━━━━━━
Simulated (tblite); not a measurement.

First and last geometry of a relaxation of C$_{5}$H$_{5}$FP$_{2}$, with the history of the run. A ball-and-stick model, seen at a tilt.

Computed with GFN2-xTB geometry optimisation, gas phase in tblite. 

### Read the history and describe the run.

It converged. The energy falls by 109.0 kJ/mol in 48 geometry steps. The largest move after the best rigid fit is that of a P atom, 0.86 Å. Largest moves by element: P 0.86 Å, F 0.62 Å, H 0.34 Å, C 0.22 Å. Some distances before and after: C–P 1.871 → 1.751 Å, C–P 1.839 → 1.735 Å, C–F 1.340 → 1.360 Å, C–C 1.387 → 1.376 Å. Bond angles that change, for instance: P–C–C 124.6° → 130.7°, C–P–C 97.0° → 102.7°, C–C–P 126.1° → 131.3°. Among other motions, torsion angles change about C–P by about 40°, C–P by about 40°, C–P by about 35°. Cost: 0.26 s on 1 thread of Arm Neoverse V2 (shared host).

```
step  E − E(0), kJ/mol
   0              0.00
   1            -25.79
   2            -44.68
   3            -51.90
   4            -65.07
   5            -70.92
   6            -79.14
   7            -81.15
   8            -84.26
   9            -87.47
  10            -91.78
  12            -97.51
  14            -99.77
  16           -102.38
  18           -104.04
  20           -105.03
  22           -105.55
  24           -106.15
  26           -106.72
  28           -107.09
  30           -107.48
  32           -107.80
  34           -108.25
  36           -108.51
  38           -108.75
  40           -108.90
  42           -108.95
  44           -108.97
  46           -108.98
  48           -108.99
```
━━━━━━

• _Work task_: Repeat each line above exactly as written.

• _Answer space_:
Simulated (tblite); not a measurement.

First and last geometry of a relaxation of C$_{5}$H$_{5}$FP$_{2}$, with the history of the run. A ball-and-stick model, seen at a tilt.

Computed with GFN2-xTB geometry optimisation, gas phase in tblite. 

### Read the history and describe the run.

It converged. The energy falls by 109.0 kJ/mol in 48 geometry steps. The largest move after the best rigid fit is that of a P atom, 0.86 Å. Largest moves by element: P 0.86 Å, F 0.62 Å, H 0.34 Å, C 0.22 Å. Some distances before and after: C–P 1.871 → 1.751 Å, C–P 1.839 → 1.735 Å, C–F 1.340 → 1.360 Å, C–C 1.387 → 1.376 Å. Bond angles that change, for instance: P–C–C 124.6° → 130.7°, C–P–C 97.0° → 102.7°, C–C–P 126.1° → 131.3°. Among other motions, torsion angles change about C–P by about 40°, C–P by about 40°, C–P by about 35°. Cost: 0.26 s on 1 thread of Arm Neoverse V2 (shared host).

```
step  E − E(0), kJ/mol
   0              0.00
   1            -25.79
   2            -44.68
   3            -51.90
   4            -65.07
   5            -70.92
   6            -79.14
   7            -81.15
   8            -84.26
   9            -87.47
  10            -91.78
  12            -97.51
  14            -99.77
  16           -102.38
  18           -104.04
  20           -105.03
  22           -105.55
  24           -106.15
  26           -106.72
  28           -107.09
  30           -107.48
  32           -107.80
  34           -108.25
  36           -108.51
  38           -108.75
  40           -108.90
  42           -108.95
  44           -108.97
  46           -108.98
  48           -108.99
```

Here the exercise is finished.